# Brief
Only the records, repeated exactly, should make up the response.

# Data shown
_ _ _

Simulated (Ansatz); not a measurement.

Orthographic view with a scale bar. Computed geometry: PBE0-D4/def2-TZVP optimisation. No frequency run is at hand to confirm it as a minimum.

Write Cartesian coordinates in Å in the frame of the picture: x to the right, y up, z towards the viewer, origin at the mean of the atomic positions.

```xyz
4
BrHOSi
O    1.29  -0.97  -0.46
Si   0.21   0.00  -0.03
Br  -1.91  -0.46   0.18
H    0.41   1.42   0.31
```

_ _ _

# Response
Simulated (Ansatz); not a measurement.

Orthographic view with a scale bar. Computed geometry: PBE0-D4/def2-TZVP optimisation. No frequency run is at hand to confirm it as a minimum.

Write Cartesian coordinates in Å in the frame of the picture: x to the right, y up, z towards the viewer, origin at the mean of the atomic positions.

```xyz
4
BrHOSi
O    1.29  -0.97  -0.46
Si   0.21   0.00  -0.03
Br  -1.91  -0.46   0.18
H    0.41   1.42   0.31
```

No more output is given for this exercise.